> **Exercise**
Your output should be the entries below, from the first line up to and including the line with "The pressure is its mean diagonal, 0.27 GPa.", reproduced exactly and with no other lines.

> **Extracted material**
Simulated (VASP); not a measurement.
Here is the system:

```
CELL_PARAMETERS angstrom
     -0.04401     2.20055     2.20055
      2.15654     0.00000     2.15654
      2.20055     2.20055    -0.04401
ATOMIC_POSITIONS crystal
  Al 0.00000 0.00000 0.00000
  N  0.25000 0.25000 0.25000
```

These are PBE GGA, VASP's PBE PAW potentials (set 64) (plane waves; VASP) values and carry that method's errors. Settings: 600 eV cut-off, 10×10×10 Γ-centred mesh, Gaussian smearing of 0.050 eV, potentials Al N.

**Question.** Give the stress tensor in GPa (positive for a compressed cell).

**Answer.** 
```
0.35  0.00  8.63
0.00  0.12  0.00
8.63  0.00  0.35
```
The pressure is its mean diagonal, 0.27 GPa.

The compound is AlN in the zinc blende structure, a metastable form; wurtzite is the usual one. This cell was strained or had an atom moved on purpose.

> **Your solution**
Simulated (VASP); not a measurement.
Here is the system:

```
CELL_PARAMETERS angstrom
     -0.04401     2.20055     2.20055
      2.15654     0.00000     2.15654
      2.20055     2.20055    -0.04401
ATOMIC_POSITIONS crystal
  Al 0.00000 0.00000 0.00000
  N  0.25000 0.25000 0.25000
```

These are PBE GGA, VASP's PBE PAW potentials (set 64) (plane waves; VASP) values and carry that method's errors. Settings: 600 eV cut-off, 10×10×10 Γ-centred mesh, Gaussian smearing of 0.050 eV, potentials Al N.

**Question.** Give the stress tensor in GPa (positive for a compressed cell).

**Answer.** 
```
0.35  0.00  8.63
0.00  0.12  0.00
8.63  0.00  0.35
```
The pressure is its mean diagonal, 0.27 GPa.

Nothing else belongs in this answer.